BRIEF:
An exact copy of every record is required.

☆ ☆ ☆ ☆

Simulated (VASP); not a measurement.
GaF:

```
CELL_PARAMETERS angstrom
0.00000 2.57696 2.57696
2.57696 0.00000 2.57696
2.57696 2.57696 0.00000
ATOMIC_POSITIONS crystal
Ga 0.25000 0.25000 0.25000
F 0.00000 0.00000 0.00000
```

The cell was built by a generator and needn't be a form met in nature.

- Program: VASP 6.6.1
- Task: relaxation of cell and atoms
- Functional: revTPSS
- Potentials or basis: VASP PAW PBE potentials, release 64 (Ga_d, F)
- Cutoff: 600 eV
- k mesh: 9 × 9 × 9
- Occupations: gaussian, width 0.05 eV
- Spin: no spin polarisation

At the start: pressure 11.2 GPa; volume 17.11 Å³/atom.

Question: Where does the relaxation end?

☆ ☆ ☆ ☆

WRITTEN RESPONSE:
Simulated (VASP); not a measurement.
GaF:

```
CELL_PARAMETERS angstrom
0.00000 2.57696 2.57696
2.57696 0.00000 2.57696
2.57696 2.57696 0.00000
ATOMIC_POSITIONS crystal
Ga 0.25000 0.25000 0.25000
F 0.00000 0.00000 0.00000
```

The cell was built by a generator and needn't be a form met in nature.

- Program: VASP 6.6.1
- Task: relaxation of cell and atoms
- Functional: revTPSS
- Potentials or basis: VASP PAW PBE potentials, release 64 (Ga_d, F)
- Cutoff: 600 eV
- k mesh: 9 × 9 × 9
- Occupations: gaussian, width 0.05 eV
- Spin: no spin polarisation

At the start: pressure 11.2 GPa; volume 17.11 Å³/atom.

Question: Where does the relaxation end?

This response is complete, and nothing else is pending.